Required action –
Repeat every entry exactly. Leave nothing out.

Given entries –
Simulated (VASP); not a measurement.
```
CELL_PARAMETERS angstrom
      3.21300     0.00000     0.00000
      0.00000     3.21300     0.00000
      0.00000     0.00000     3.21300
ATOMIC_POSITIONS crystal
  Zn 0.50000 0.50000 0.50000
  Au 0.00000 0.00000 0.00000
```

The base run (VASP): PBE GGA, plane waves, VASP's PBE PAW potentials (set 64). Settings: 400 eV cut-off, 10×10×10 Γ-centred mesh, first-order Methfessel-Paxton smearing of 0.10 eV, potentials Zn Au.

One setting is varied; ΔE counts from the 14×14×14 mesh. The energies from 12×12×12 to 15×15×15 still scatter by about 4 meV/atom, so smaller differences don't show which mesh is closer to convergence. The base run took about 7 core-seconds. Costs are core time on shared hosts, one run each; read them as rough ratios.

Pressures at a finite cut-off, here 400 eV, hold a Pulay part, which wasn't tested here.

Answer space –
Simulated (VASP); not a measurement.
```
CELL_PARAMETERS angstrom
      3.21300     0.00000     0.00000
      0.00000     3.21300     0.00000
      0.00000     0.00000     3.21300
ATOMIC_POSITIONS crystal
  Zn 0.50000 0.50000 0.50000
  Au 0.00000 0.00000 0.00000
```

The base run (VASP): PBE GGA, plane waves, VASP's PBE PAW potentials (set 64). Settings: 400 eV cut-off, 10×10×10 Γ-centred mesh, first-order Methfessel-Paxton smearing of 0.10 eV, potentials Zn Au.

One setting is varied; ΔE counts from the 14×14×14 mesh. The energies from 12×12×12 to 15×15×15 still scatter by about 4 meV/atom, so smaller differences don't show which mesh is closer to convergence. The base run took about 7 core-seconds. Costs are core time on shared hosts, one run each; read them as rough ratios.

Pressures at a finite cut-off, here 400 eV, hold a Pulay part, which wasn't tested here.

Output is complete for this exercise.